• **EXERCISE**: Quote the listing below word for word, stopping after the line that contains "Ansatz; plane-wave PAW".

+ + +

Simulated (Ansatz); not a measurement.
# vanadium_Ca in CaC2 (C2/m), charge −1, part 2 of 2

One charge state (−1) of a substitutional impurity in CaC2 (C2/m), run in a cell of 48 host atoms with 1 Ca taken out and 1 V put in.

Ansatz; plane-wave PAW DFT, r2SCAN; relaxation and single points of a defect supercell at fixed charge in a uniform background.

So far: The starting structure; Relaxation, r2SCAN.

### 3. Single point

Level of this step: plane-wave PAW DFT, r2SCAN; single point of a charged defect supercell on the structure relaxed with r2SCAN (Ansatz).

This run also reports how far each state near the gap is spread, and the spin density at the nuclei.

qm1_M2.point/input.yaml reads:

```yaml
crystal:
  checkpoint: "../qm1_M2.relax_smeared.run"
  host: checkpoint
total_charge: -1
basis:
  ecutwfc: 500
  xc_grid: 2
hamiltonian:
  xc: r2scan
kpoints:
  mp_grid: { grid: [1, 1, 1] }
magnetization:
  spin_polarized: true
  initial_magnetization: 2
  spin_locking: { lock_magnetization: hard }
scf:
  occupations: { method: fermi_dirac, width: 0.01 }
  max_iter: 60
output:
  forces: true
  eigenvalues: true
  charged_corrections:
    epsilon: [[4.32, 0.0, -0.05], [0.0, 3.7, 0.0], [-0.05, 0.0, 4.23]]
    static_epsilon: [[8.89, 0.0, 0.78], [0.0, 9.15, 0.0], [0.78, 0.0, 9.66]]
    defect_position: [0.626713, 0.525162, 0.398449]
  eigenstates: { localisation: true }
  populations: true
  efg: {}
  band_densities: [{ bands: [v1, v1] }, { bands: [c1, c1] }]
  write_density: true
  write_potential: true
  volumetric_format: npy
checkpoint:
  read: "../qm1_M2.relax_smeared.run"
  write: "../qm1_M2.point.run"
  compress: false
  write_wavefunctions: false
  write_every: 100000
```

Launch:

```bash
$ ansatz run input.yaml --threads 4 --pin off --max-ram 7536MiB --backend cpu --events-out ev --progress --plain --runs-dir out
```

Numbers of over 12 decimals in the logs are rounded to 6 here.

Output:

+ + +

• **WORKED SOLUTION**:
Simulated (Ansatz); not a measurement.
# vanadium_Ca in CaC2 (C2/m), charge −1, part 2 of 2

One charge state (−1) of a substitutional impurity in CaC2 (C2/m), run in a cell of 48 host atoms with 1 Ca taken out and 1 V put in.

Ansatz; plane-wave PAW DFT, r2SCAN; relaxation and single points of a defect supercell at fixed charge in a uniform background.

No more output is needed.